[Work instruction] To complete the exercise, write out all the data exactly.

[Provided data]
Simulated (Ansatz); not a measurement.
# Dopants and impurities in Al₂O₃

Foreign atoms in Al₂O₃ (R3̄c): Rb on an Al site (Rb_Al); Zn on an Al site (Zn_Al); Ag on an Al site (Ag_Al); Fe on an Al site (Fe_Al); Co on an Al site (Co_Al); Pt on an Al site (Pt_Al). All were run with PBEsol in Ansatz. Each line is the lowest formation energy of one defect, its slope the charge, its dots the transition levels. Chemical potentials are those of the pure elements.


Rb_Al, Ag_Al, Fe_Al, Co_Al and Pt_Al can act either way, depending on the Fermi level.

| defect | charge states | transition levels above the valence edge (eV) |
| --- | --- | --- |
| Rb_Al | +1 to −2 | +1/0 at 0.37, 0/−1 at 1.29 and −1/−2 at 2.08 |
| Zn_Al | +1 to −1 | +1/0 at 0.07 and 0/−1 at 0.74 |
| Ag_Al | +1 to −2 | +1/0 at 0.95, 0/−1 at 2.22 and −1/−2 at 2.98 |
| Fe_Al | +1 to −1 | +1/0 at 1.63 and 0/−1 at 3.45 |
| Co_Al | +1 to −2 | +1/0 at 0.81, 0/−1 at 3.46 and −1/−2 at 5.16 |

[Written solution]
Simulated (Ansatz); not a measurement.
# Dopants and impurities in Al₂O₃

Foreign atoms in Al₂O₃ (R3̄c): Rb on an Al site (Rb_Al); Zn on an Al site (Zn_Al); Ag on an Al site (Ag_Al); Fe on an Al site (Fe_Al); Co on an Al site (Co_Al); Pt on an Al site (Pt_Al). All were run with PBEsol in Ansatz. Each line is the lowest formation energy of one defect, its slope the charge, its dots the transition levels. Chemical potentials are those of the pure elements.


Rb_Al, Ag_Al, Fe_Al, Co_Al and Pt_Al can act either way, depending on the Fermi level.

| defect | charge states | transition levels above the valence edge (eV) |
| --- | --- | --- |
| Rb_Al | +1 to −2 | +1/0 at 0.37, 0/−1 at 1.29 and −1/−2 at 2.08 |
| Zn_Al | +1 to −1 | +1/0 at 0.07 and 0/−1 at 0.74 |
| Ag_Al | +1 to −2 | +1/0 at 0.95, 0/−1 at 2.22 and −1/−2 at 2.98 |
| Fe_Al | +1 to −1 | +1/0 at 1.63 and 0/−1 at 3.45 |
| Co_Al | +1 to −2 | +1/0 at 0.81, 0/−1 at 3.46 and −1/−2 at 5.16 |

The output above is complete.